From the data below, retype exactly the lines starting with the one that contains "spin moments: none" and ending with the one that contains "A: C. X is Zr, so the compound is ZrGeS.", both included.

'''

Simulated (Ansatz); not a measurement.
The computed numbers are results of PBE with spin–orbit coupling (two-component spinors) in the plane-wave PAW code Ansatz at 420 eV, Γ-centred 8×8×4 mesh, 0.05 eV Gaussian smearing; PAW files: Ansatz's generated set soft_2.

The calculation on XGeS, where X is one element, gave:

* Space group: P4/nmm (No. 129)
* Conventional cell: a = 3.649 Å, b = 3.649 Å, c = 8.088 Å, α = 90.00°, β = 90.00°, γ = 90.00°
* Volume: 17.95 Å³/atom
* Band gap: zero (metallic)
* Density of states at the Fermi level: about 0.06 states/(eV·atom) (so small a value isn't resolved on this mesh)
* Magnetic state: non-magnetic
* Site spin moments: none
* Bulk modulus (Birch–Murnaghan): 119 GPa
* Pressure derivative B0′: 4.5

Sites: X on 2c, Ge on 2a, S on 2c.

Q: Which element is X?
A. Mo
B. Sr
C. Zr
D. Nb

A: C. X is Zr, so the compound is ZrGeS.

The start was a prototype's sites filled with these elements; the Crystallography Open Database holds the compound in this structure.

'''

**Response area**
* Site spin moments: none
* Bulk modulus (Birch–Murnaghan): 119 GPa
* Pressure derivative B0′: 4.5

Sites: X on 2c, Ge on 2a, S on 2c.

Q: Which element is X?
A. Mo
B. Sr
C. Zr
D. Nb

A: C. X is Zr, so the compound is ZrGeS.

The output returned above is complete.